-- Recorded information --
────────────────────────────────────────
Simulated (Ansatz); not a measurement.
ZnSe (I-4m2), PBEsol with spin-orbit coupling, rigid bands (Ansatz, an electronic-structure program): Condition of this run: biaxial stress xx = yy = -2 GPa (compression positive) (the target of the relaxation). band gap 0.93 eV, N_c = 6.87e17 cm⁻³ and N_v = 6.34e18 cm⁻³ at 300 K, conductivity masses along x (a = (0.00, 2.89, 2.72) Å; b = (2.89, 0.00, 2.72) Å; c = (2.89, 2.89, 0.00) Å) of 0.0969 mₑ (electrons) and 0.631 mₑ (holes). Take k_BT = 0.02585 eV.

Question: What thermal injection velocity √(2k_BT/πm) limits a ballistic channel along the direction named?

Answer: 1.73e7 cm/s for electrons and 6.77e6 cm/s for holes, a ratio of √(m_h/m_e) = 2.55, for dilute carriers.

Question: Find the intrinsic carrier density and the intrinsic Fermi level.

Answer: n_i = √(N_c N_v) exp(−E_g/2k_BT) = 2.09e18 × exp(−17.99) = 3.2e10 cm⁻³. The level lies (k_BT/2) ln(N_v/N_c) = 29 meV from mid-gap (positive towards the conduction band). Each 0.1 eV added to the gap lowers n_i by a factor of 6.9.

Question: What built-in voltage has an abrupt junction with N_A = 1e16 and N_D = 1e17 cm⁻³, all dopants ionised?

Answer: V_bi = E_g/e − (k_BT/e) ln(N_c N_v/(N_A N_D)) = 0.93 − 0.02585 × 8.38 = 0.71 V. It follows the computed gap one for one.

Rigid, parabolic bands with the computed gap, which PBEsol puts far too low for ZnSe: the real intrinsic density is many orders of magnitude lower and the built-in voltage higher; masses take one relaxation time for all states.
────────────────────────────────────────

-- Work task --
Restate the data word for word. Begin at its first line, end at the line that contains "Question: What thermal", and include both.

-- Exercise output --
Simulated (Ansatz); not a measurement.
ZnSe (I-4m2), PBEsol with spin-orbit coupling, rigid bands (Ansatz, an electronic-structure program): Condition of this run: biaxial stress xx = yy = -2 GPa (compression positive) (the target of the relaxation). band gap 0.93 eV, N_c = 6.87e17 cm⁻³ and N_v = 6.34e18 cm⁻³ at 300 K, conductivity masses along x (a = (0.00, 2.89, 2.72) Å; b = (2.89, 0.00, 2.72) Å; c = (2.89, 2.89, 0.00) Å) of 0.0969 mₑ (electrons) and 0.631 mₑ (holes). Take k_BT = 0.02585 eV.

Question: What thermal injection velocity √(2k_BT/πm) limits a ballistic channel along the direction named?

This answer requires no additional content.